-.-.-
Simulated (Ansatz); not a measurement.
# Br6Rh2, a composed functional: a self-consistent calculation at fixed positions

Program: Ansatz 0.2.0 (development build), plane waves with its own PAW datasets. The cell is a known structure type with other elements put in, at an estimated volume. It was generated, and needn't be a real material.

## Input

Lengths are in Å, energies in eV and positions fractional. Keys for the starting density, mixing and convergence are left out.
-.-.-

### EXERCISE
Transcribe only the lines from the beginning of the entries to the line with "# Br6Rh2, a", inclusive, exactly as written.

### EXPECTED ANSWER
Simulated (Ansatz); not a measurement.
# Br6Rh2, a composed functional: a self-consistent calculation at fixed positions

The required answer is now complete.